======
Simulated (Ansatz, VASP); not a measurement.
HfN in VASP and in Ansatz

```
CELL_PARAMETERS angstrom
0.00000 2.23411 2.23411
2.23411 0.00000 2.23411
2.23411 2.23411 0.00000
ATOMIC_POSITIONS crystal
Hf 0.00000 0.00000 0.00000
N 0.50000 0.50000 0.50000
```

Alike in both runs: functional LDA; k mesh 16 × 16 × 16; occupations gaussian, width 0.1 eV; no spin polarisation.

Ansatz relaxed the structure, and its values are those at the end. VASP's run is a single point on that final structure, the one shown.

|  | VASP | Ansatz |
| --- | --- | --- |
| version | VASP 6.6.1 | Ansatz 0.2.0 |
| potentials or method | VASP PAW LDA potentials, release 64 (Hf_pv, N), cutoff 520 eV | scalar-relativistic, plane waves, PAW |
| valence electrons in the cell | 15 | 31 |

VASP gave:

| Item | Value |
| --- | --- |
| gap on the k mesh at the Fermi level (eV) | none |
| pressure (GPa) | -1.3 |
======

ASSIGNMENT ->
Every entry should be reproduced word for word.

EXERCISE RESULT ->
Simulated (Ansatz, VASP); not a measurement.
HfN in VASP and in Ansatz

```
CELL_PARAMETERS angstrom
0.00000 2.23411 2.23411
2.23411 0.00000 2.23411
2.23411 2.23411 0.00000
ATOMIC_POSITIONS crystal
Hf 0.00000 0.00000 0.00000
N 0.50000 0.50000 0.50000
```

Alike in both runs: functional LDA; k mesh 16 × 16 × 16; occupations gaussian, width 0.1 eV; no spin polarisation.

Ansatz relaxed the structure, and its values are those at the end. VASP's run is a single point on that final structure, the one shown.

|  | VASP | Ansatz |
| --- | --- | --- |
| version | VASP 6.6.1 | Ansatz 0.2.0 |
| potentials or method | VASP PAW LDA potentials, release 64 (Hf_pv, N), cutoff 520 eV | scalar-relativistic, plane waves, PAW |
| valence electrons in the cell | 15 | 31 |

VASP gave:

| Item | Value |
| --- | --- |
| gap on the k mesh at the Fermi level (eV) | none |
| pressure (GPa) | -1.3 |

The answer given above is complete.